* **Exercise data**:
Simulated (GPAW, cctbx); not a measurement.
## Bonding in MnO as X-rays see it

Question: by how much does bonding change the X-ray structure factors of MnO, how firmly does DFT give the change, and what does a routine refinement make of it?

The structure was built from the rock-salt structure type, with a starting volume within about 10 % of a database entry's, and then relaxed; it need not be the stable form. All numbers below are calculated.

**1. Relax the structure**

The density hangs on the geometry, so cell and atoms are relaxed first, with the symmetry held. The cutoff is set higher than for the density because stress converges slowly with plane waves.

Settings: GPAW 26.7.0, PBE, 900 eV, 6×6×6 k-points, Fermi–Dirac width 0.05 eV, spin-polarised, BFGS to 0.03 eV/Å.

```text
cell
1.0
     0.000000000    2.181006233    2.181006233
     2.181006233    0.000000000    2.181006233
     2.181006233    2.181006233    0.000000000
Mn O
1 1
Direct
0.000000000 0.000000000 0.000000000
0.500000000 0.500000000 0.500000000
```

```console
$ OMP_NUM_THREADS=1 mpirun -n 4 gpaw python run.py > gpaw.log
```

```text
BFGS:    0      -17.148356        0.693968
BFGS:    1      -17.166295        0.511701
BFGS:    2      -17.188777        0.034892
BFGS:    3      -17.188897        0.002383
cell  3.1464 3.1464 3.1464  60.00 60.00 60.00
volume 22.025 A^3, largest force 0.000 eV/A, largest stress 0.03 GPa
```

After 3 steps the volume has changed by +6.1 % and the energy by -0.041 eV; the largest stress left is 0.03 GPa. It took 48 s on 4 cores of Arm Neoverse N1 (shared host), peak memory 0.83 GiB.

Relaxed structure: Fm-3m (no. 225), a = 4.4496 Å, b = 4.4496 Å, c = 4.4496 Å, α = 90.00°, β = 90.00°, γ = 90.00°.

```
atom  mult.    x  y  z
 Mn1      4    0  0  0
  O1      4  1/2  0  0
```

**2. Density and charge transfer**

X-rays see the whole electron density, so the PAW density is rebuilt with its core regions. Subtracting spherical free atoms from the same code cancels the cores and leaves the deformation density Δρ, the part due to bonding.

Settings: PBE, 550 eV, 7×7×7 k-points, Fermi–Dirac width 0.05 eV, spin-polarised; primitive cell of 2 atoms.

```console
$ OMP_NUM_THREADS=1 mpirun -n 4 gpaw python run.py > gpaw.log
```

* **Requirement**:
Looking at the data above, return every line from the one with "The structure was" down to the one with "The density hangs", exactly and inclusively.

* **Written answer**:
The structure was built from the rock-salt structure type, with a starting volume within about 10 % of a database entry's, and then relaxed; it need not be the stable form. All numbers below are calculated.

**1. Relax the structure**

The density hangs on the geometry, so cell and atoms are relaxed first, with the symmetry held. The cutoff is set higher than for the density because stress converges slowly with plane waves.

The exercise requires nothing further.